BEGIN

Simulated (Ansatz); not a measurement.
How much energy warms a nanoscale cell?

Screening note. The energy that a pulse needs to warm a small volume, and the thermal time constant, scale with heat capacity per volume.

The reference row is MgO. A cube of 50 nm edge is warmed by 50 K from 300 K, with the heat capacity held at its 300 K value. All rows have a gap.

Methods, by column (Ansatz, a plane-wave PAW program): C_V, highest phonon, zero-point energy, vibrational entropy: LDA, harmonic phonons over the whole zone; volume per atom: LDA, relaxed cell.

END

Exercise: Please copy out every line shown above, exactly.

Task result:
Simulated (Ansatz); not a measurement.
How much energy warms a nanoscale cell?

Screening note. The energy that a pulse needs to warm a small volume, and the thermal time constant, scale with heat capacity per volume.

The reference row is MgO. A cube of 50 nm edge is warmed by 50 K from 300 K, with the heat capacity held at its 300 K value. All rows have a gap.

Methods, by column (Ansatz, a plane-wave PAW program): C_V, highest phonon, zero-point energy, vibrational entropy: LDA, harmonic phonons over the whole zone; volume per atom: LDA, relaxed cell.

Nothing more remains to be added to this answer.